__ACTION ITEM__. Lines from the top of the entries through the line that has "Born–Oppenheimer molecular dynamics" must be duplicated exactly, and no others.

*****
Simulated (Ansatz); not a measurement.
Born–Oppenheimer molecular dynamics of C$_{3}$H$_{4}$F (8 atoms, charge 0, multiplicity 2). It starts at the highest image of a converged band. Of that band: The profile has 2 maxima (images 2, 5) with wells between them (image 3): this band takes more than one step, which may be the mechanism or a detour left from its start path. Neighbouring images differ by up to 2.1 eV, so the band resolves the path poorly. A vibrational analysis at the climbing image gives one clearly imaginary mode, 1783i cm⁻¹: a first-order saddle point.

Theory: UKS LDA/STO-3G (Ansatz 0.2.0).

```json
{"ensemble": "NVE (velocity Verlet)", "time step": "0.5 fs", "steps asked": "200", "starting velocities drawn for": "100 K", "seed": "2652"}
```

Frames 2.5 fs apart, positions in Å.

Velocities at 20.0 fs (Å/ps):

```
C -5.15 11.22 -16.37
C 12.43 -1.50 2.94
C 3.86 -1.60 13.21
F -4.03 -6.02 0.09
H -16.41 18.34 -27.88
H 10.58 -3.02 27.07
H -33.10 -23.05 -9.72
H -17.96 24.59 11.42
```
*****

__EXERCISE RESULT__.
Simulated (Ansatz); not a measurement.
Born–Oppenheimer molecular dynamics of C$_{3}$H$_{4}$F (8 atoms, charge 0, multiplicity 2). It starts at the highest image of a converged band. Of that band: The profile has 2 maxima (images 2, 5) with wells between them (image 3): this band takes more than one step, which may be the mechanism or a detour left from its start path. Neighbouring images differ by up to 2.1 eV, so the band resolves the path poorly. A vibrational analysis at the climbing image gives one clearly imaginary mode, 1783i cm⁻¹: a first-order saddle point.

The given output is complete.